» **Brief**
Set down a word-for-word copy of the data below, limited to the lines from the first through the line with "The fluid at".

** Opening Records supplied block **
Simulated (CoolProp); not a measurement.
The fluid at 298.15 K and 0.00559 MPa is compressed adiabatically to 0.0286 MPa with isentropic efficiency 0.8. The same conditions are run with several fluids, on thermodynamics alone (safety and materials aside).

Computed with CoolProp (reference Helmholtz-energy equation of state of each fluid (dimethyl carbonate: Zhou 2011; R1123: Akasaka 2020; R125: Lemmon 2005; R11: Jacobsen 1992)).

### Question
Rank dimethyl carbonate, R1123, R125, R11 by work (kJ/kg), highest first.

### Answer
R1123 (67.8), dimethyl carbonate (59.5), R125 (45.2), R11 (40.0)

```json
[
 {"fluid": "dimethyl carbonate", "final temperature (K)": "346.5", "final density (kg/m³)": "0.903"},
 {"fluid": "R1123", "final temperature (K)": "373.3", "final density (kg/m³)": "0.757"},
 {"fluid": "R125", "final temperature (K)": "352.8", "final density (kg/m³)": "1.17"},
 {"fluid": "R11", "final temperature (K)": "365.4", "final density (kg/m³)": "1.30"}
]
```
** Closing Records supplied block **

» **Task response**
Simulated (CoolProp); not a measurement.
The fluid at 298.15 K and 0.00559 MPa is compressed adiabatically to 0.0286 MPa with isentropic efficiency 0.8. The same conditions are run with several fluids, on thermodynamics alone (safety and materials aside).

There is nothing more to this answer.